++++ Records provided ++++

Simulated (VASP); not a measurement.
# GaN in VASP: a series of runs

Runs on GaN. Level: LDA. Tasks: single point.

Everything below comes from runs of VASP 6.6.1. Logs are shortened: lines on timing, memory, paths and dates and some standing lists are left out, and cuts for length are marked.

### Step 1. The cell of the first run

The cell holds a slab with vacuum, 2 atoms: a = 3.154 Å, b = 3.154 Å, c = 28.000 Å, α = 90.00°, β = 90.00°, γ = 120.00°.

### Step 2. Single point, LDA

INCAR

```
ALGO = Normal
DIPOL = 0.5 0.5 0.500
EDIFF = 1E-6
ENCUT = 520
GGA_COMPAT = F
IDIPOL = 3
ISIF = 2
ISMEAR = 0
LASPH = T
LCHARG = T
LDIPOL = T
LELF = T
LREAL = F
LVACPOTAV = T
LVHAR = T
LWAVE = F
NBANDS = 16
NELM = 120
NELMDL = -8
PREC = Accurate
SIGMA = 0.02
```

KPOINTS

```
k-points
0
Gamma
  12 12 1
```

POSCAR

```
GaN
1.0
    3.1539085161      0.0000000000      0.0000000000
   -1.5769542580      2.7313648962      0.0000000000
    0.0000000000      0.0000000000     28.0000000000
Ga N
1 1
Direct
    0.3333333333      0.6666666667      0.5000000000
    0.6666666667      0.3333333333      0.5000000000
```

++++

> Task item:
Print, exactly as written, each record in the listing above.

> Response area:
Simulated (VASP); not a measurement.
# GaN in VASP: a series of runs

Runs on GaN. Level: LDA. Tasks: single point.

Everything below comes from runs of VASP 6.6.1. Logs are shortened: lines on timing, memory, paths and dates and some standing lists are left out, and cuts for length are marked.

### Step 1. The cell of the first run

The cell holds a slab with vacuum, 2 atoms: a = 3.154 Å, b = 3.154 Å, c = 28.000 Å, α = 90.00°, β = 90.00°, γ = 120.00°.

### Step 2. Single point, LDA

INCAR

```
ALGO = Normal
DIPOL = 0.5 0.5 0.500
EDIFF = 1E-6
ENCUT = 520
GGA_COMPAT = F
IDIPOL = 3
ISIF = 2
ISMEAR = 0
LASPH = T
LCHARG = T
LDIPOL = T
LELF = T
LREAL = F
LVACPOTAV = T
LVHAR = T
LWAVE = F
NBANDS = 16
NELM = 120
NELMDL = -8
PREC = Accurate
SIGMA = 0.02
```

KPOINTS

```
k-points
0
Gamma
  12 12 1
```

POSCAR

```
GaN
1.0
    3.1539085161      0.0000000000      0.0000000000
   -1.5769542580      2.7313648962      0.0000000000
    0.0000000000      0.0000000000     28.0000000000
Ga N
1 1
Direct
    0.3333333333      0.6666666667      0.5000000000
    0.6666666667      0.3333333333      0.5000000000
```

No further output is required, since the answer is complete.